((

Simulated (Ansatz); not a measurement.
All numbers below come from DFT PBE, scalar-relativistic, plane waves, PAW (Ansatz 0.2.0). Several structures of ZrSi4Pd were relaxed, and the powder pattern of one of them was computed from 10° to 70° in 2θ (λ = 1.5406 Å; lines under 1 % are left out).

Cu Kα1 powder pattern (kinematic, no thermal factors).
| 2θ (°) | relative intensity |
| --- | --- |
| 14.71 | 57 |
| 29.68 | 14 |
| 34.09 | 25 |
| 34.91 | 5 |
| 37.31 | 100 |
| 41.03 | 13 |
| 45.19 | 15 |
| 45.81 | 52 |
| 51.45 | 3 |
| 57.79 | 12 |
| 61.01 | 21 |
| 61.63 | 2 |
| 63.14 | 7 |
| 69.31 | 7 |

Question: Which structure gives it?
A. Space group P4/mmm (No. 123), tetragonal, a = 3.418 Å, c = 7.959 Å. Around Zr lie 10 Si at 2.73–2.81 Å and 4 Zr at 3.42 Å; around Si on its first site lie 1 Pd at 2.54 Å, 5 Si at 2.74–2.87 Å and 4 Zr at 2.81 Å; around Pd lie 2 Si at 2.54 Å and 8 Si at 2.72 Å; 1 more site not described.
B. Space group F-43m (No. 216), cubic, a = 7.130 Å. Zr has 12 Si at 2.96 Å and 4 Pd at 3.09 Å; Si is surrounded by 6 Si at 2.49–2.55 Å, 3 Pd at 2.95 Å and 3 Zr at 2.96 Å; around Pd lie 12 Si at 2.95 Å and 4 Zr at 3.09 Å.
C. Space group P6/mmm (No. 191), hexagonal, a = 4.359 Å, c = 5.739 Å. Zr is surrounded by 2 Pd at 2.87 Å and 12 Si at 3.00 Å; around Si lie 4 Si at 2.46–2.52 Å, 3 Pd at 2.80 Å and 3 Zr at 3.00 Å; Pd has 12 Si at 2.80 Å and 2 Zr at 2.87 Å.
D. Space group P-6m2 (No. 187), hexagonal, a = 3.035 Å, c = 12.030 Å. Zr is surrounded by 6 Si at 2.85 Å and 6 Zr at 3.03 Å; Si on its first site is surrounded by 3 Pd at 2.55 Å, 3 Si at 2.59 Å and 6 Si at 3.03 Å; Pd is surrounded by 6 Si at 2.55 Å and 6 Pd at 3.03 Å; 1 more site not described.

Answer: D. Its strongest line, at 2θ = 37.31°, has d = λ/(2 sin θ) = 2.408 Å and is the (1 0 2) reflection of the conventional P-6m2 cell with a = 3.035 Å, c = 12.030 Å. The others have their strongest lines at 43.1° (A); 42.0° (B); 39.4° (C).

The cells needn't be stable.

))

Only the lines above from the line with "14.71 | 57 |" to the line with "Question: Which structure gives it?", those two lines included, should be reproduced exactly.

| 14.71 | 57 |
| 29.68 | 14 |
| 34.09 | 25 |
| 34.91 | 5 |
| 37.31 | 100 |
| 41.03 | 13 |
| 45.19 | 15 |
| 45.81 | 52 |
| 51.45 | 3 |
| 57.79 | 12 |
| 61.01 | 21 |
| 61.63 | 2 |
| 63.14 | 7 |
| 69.31 | 7 |

Question: Which structure gives it?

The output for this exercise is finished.